+++
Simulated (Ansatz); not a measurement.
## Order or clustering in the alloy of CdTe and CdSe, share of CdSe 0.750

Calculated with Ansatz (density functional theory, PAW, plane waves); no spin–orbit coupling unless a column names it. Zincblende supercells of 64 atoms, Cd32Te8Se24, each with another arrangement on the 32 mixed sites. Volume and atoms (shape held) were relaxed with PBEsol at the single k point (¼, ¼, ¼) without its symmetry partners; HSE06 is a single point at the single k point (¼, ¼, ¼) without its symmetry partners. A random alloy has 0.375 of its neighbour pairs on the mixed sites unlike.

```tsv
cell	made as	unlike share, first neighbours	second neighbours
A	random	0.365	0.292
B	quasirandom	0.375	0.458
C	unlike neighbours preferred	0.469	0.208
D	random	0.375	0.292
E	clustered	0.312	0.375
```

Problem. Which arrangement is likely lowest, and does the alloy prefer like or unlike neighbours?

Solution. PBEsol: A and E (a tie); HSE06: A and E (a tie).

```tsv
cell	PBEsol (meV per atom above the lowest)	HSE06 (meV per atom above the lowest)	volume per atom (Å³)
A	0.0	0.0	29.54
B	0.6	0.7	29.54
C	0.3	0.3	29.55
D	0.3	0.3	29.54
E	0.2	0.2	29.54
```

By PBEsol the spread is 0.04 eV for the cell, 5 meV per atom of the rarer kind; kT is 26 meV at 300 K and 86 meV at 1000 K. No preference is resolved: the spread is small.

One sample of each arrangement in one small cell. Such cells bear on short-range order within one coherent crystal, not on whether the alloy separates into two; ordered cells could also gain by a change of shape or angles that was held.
+++

WORK ITEM
Going back to the entries above, set down exactly the lines that begin at the one with "Problem. Which arrangement" and end at the one with "By PBEsol the", both included, and nothing else.

PROBLEM SOLUTION
Problem. Which arrangement is likely lowest, and does the alloy prefer like or unlike neighbours?

Solution. PBEsol: A and E (a tie); HSE06: A and E (a tie).

```tsv
cell	PBEsol (meV per atom above the lowest)	HSE06 (meV per atom above the lowest)	volume per atom (Å³)
A	0.0	0.0	29.54
B	0.6	0.7	29.54
C	0.3	0.3	29.55
D	0.3	0.3	29.54
E	0.2	0.2	29.54
```

By PBEsol the spread is 0.04 eV for the cell, 5 meV per atom of the rarer kind; kT is 26 meV at 300 K and 86 meV at 1000 K. No preference is resolved: the spread is small.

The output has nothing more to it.